Assigned task.
Quote the whole listing word for word, please.

--------------------------------

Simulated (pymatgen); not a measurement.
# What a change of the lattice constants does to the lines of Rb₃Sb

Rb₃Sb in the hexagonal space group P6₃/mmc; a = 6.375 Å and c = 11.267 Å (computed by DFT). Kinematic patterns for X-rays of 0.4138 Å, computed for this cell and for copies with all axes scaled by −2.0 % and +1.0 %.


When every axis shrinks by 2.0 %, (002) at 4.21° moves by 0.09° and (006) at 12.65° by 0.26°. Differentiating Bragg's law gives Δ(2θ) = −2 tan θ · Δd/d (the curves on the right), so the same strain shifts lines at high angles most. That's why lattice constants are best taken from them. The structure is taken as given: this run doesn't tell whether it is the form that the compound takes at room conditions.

--------------------------------

Expected answer.
Simulated (pymatgen); not a measurement.
# What a change of the lattice constants does to the lines of Rb₃Sb

Rb₃Sb in the hexagonal space group P6₃/mmc; a = 6.375 Å and c = 11.267 Å (computed by DFT). Kinematic patterns for X-rays of 0.4138 Å, computed for this cell and for copies with all axes scaled by −2.0 % and +1.0 %.


When every axis shrinks by 2.0 %, (002) at 4.21° moves by 0.09° and (006) at 12.65° by 0.26°. Differentiating Bragg's law gives Δ(2θ) = −2 tan θ · Δd/d (the curves on the right), so the same strain shifts lines at high angles most. That's why lattice constants are best taken from them. The structure is taken as given: this run doesn't tell whether it is the form that the compound takes at room conditions.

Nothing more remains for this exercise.